▸ RECORDS SUPPLIED
--- START ---

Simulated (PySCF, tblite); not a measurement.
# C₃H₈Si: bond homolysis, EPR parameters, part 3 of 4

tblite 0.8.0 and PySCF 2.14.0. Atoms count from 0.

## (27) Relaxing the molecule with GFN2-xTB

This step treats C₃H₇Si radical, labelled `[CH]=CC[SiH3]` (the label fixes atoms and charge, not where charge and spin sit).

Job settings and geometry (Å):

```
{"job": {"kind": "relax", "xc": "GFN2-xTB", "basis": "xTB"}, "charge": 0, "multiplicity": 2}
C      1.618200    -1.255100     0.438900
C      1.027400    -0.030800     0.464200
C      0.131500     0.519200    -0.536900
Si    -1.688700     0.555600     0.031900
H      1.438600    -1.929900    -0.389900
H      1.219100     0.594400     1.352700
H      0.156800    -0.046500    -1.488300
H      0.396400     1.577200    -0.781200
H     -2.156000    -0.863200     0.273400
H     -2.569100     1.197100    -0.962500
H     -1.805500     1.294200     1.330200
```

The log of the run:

--- END ---

▸ WORK INSTRUCTION
Reproduce, word for word, all of the entries above.

▸ RESPONSE
Simulated (PySCF, tblite); not a measurement.
# C₃H₈Si: bond homolysis, EPR parameters, part 3 of 4

tblite 0.8.0 and PySCF 2.14.0. Atoms count from 0.

## (27) Relaxing the molecule with GFN2-xTB

This step treats C₃H₇Si radical, labelled `[CH]=CC[SiH3]` (the label fixes atoms and charge, not where charge and spin sit).

Job settings and geometry (Å):

```
{"job": {"kind": "relax", "xc": "GFN2-xTB", "basis": "xTB"}, "charge": 0, "multiplicity": 2}
C      1.618200    -1.255100     0.438900
C      1.027400    -0.030800     0.464200
C      0.131500     0.519200    -0.536900
Si    -1.688700     0.555600     0.031900
H      1.438600    -1.929900    -0.389900
H      1.219100     0.594400     1.352700
H      0.156800    -0.046500    -1.488300
H      0.396400     1.577200    -0.781200
H     -2.156000    -0.863200     0.273400
H     -2.569100     1.197100    -0.962500
H     -1.805500     1.294200     1.330200
```

The log of the run:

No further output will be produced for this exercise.